Content starts

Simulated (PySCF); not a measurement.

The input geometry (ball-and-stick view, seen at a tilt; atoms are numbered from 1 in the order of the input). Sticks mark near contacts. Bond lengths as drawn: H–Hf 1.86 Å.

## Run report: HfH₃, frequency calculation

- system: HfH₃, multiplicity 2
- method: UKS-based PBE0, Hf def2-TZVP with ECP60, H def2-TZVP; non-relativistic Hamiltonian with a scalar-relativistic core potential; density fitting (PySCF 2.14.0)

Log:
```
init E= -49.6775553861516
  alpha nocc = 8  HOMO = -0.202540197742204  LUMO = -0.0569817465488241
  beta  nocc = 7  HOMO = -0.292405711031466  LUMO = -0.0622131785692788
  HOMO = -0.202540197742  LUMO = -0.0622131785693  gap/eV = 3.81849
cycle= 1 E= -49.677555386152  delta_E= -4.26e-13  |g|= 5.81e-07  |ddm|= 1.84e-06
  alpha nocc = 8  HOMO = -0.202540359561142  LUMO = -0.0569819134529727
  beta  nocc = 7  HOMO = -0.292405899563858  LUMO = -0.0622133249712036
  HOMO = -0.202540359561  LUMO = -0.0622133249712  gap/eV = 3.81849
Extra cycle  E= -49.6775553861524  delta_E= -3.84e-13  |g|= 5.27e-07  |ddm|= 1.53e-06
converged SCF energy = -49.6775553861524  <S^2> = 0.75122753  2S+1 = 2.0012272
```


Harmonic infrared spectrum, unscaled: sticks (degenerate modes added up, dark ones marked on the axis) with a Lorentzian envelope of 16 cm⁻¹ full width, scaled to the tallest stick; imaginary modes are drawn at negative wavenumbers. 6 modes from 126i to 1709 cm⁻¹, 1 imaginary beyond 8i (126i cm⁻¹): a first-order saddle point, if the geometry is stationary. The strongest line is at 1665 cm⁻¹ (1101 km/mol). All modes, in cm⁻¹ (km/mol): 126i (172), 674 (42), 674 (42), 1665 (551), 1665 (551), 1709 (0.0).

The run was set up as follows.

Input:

Content ends

REQUIRED ACTION
Where the listing above has a line with "- method: UKS-based", start there, and output every line exactly through the line with "The run was set up as follows.", which is also included.

TASK RESULT
- method: UKS-based PBE0, Hf def2-TZVP with ECP60, H def2-TZVP; non-relativistic Hamiltonian with a scalar-relativistic core potential; density fitting (PySCF 2.14.0)

Log:
```
init E= -49.6775553861516
  alpha nocc = 8  HOMO = -0.202540197742204  LUMO = -0.0569817465488241
  beta  nocc = 7  HOMO = -0.292405711031466  LUMO = -0.0622131785692788
  HOMO = -0.202540197742  LUMO = -0.0622131785693  gap/eV = 3.81849
cycle= 1 E= -49.677555386152  delta_E= -4.26e-13  |g|= 5.81e-07  |ddm|= 1.84e-06
  alpha nocc = 8  HOMO = -0.202540359561142  LUMO = -0.0569819134529727
  beta  nocc = 7  HOMO = -0.292405899563858  LUMO = -0.0622133249712036
  HOMO = -0.202540359561  LUMO = -0.0622133249712  gap/eV = 3.81849
Extra cycle  E= -49.6775553861524  delta_E= -3.84e-13  |g|= 5.27e-07  |ddm|= 1.53e-06
converged SCF energy = -49.6775553861524  <S^2> = 0.75122753  2S+1 = 2.0012272
```


Harmonic infrared spectrum, unscaled: sticks (degenerate modes added up, dark ones marked on the axis) with a Lorentzian envelope of 16 cm⁻¹ full width, scaled to the tallest stick; imaginary modes are drawn at negative wavenumbers. 6 modes from 126i to 1709 cm⁻¹, 1 imaginary beyond 8i (126i cm⁻¹): a first-order saddle point, if the geometry is stationary. The strongest line is at 1665 cm⁻¹ (1101 km/mol). All modes, in cm⁻¹ (km/mol): 126i (172), 674 (42), 674 (42), 1665 (551), 1665 (551), 1709 (0.0).

The run was set up as follows.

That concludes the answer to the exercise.